§ **Assigned task**:
Each record that follows must be printed exactly as given.

++++

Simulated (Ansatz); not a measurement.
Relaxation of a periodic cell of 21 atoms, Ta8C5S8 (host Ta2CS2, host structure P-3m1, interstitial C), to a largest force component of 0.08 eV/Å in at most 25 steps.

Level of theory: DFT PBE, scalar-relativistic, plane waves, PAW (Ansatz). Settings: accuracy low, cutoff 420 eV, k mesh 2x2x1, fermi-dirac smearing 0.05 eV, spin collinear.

++++

§ **Exercise answer**:
Simulated (Ansatz); not a measurement.
Relaxation of a periodic cell of 21 atoms, Ta8C5S8 (host Ta2CS2, host structure P-3m1, interstitial C), to a largest force component of 0.08 eV/Å in at most 25 steps.

Level of theory: DFT PBE, scalar-relativistic, plane waves, PAW (Ansatz). Settings: accuracy low, cutoff 420 eV, k mesh 2x2x1, fermi-dirac smearing 0.05 eV, spin collinear.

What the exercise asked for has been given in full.